** SOURCE INFORMATION follows **
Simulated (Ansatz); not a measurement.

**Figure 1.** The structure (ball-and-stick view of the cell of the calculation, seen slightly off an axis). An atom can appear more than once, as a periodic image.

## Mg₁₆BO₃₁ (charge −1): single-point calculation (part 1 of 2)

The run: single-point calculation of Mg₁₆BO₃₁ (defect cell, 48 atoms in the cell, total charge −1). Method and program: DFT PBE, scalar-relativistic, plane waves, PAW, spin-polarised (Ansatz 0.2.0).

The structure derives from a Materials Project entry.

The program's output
** End of SOURCE INFORMATION **

## ASSIGNED TASK
Please reproduce exactly the lines in the listing above from the one containing "## Mg₁₆BO₃₁ (charge" through the one containing "The structure derives", both included, and nothing more.

## WRITTEN RESPONSE
## Mg₁₆BO₃₁ (charge −1): single-point calculation (part 1 of 2)

The run: single-point calculation of Mg₁₆BO₃₁ (defect cell, 48 atoms in the cell, total charge −1). Method and program: DFT PBE, scalar-relativistic, plane waves, PAW, spin-polarised (Ansatz 0.2.0).

The structure derives from a Materials Project entry.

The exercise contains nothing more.